(Dataset):
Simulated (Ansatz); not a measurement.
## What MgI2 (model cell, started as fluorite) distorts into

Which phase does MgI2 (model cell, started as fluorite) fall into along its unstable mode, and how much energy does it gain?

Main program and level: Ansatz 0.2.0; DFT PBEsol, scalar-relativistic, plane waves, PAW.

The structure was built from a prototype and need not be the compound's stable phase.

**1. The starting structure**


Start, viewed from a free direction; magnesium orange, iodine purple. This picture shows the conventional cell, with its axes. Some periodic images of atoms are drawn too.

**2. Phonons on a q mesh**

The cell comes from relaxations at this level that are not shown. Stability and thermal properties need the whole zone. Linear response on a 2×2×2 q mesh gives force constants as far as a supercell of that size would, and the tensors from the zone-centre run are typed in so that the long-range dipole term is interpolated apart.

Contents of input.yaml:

(Work instruction): With no word changed, write the entries out once more.

(Answer area):
Simulated (Ansatz); not a measurement.
## What MgI2 (model cell, started as fluorite) distorts into

Which phase does MgI2 (model cell, started as fluorite) fall into along its unstable mode, and how much energy does it gain?

Main program and level: Ansatz 0.2.0; DFT PBEsol, scalar-relativistic, plane waves, PAW.

The structure was built from a prototype and need not be the compound's stable phase.

**1. The starting structure**


Start, viewed from a free direction; magnesium orange, iodine purple. This picture shows the conventional cell, with its axes. Some periodic images of atoms are drawn too.

**2. Phonons on a q mesh**

The cell comes from relaxations at this level that are not shown. Stability and thermal properties need the whole zone. Linear response on a 2×2×2 q mesh gives force constants as far as a supercell of that size would, and the tensors from the zone-centre run are typed in so that the long-range dipole term is interpolated apart.

Contents of input.yaml:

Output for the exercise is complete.